*Required action*
Take the data below and copy exactly the lines starting at the one with "before | after |" and finishing at the one with "temperature | 2507 K | 2307 K |", both included.

*Data records*
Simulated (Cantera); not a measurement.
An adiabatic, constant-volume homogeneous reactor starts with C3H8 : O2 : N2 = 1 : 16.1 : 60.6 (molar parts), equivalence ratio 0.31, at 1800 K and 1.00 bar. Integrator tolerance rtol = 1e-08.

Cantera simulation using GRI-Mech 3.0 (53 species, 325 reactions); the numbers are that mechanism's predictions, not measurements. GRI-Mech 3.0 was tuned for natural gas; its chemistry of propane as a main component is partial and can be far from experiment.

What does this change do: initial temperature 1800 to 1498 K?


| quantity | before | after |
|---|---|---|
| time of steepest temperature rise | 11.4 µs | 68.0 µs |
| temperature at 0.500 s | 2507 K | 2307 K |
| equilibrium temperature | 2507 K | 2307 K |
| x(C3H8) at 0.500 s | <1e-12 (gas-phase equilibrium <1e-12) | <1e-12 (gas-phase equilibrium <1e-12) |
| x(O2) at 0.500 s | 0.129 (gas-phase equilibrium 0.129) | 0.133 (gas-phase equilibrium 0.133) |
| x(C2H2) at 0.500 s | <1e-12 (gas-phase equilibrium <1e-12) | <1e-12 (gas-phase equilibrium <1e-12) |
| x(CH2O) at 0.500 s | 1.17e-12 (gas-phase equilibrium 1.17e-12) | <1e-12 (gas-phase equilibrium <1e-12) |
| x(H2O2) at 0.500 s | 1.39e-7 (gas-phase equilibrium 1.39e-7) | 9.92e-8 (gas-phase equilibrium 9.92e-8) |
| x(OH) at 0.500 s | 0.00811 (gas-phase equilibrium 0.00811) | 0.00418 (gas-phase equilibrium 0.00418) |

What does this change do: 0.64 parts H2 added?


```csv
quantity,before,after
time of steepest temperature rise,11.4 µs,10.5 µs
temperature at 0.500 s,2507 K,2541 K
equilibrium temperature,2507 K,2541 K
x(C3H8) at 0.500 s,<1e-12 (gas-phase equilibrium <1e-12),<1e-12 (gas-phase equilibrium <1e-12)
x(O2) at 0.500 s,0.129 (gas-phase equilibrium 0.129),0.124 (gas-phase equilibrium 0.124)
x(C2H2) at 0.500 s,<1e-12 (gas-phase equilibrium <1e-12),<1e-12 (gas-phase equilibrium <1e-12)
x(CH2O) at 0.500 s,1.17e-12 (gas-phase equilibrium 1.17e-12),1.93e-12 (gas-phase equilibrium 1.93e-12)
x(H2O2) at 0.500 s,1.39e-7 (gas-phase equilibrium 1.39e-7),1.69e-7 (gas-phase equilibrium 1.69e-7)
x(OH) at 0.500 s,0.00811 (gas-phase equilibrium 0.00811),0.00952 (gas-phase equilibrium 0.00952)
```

*Exercise result*
| quantity | before | after |
|---|---|---|
| time of steepest temperature rise | 11.4 µs | 68.0 µs |
| temperature at 0.500 s | 2507 K | 2307 K |
| equilibrium temperature | 2507 K | 2307 K |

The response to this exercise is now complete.